== BRIEF ==
Word for word, restate the lines from the start of the data below through the line containing "How strongly do".

== DATASET EXCERPTS ==
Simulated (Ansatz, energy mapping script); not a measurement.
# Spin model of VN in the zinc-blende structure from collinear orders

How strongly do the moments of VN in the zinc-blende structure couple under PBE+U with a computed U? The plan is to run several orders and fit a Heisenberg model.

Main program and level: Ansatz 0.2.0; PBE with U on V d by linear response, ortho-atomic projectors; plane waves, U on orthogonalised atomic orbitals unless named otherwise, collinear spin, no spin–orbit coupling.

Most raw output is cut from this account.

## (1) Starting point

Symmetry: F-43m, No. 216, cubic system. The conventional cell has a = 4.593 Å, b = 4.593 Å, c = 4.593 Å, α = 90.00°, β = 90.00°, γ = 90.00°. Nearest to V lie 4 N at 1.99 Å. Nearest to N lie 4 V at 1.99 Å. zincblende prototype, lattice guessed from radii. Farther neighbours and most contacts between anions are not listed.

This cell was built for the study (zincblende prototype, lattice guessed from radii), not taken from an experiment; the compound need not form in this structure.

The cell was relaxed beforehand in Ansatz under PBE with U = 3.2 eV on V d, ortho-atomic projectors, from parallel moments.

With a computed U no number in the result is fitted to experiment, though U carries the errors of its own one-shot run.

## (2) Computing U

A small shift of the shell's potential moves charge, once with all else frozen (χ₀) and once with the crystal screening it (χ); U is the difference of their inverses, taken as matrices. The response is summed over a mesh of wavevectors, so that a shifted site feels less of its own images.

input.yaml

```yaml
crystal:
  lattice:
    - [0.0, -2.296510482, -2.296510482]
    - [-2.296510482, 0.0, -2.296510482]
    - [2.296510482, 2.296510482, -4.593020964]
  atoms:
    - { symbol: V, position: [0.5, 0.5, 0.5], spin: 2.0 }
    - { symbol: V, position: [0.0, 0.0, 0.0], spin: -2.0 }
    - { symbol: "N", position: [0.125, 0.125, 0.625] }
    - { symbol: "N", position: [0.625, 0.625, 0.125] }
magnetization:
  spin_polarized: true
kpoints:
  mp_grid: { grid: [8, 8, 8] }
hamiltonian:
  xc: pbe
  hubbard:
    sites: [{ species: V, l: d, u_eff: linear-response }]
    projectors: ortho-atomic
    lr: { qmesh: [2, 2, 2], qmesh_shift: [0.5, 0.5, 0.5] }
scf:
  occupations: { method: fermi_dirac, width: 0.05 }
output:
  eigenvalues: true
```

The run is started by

== PROBLEM SOLUTION ==
Simulated (Ansatz, energy mapping script); not a measurement.
# Spin model of VN in the zinc-blende structure from collinear orders

How strongly do the moments of VN in the zinc-blende structure couple under PBE+U with a computed U? The plan is to run several orders and fit a Heisenberg model.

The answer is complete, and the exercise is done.